......
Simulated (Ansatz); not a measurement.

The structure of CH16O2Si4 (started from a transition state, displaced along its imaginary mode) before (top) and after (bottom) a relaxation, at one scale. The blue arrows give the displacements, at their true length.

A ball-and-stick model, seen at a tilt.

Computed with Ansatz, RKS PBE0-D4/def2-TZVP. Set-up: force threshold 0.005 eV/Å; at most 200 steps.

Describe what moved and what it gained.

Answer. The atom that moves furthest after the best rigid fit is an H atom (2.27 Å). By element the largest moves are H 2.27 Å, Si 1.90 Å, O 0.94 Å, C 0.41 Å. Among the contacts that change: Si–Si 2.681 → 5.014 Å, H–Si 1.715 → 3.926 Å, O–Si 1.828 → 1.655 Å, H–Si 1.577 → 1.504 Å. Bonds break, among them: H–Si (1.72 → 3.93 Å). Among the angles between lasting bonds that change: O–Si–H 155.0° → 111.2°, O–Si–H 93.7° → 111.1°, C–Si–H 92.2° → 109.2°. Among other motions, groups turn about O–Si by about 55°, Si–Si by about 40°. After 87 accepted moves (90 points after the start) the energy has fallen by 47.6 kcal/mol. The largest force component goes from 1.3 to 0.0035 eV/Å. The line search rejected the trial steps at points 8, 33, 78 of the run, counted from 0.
......

Work item: In the listing above, find the line with "The structure of" and the line with "Describe what moved and what it gained."; output exactly those lines and all lines between them.

Written reply:
The structure of CH16O2Si4 (started from a transition state, displaced along its imaginary mode) before (top) and after (bottom) a relaxation, at one scale. The blue arrows give the displacements, at their true length.

A ball-and-stick model, seen at a tilt.

Computed with Ansatz, RKS PBE0-D4/def2-TZVP. Set-up: force threshold 0.005 eV/Å; at most 200 steps.

Describe what moved and what it gained.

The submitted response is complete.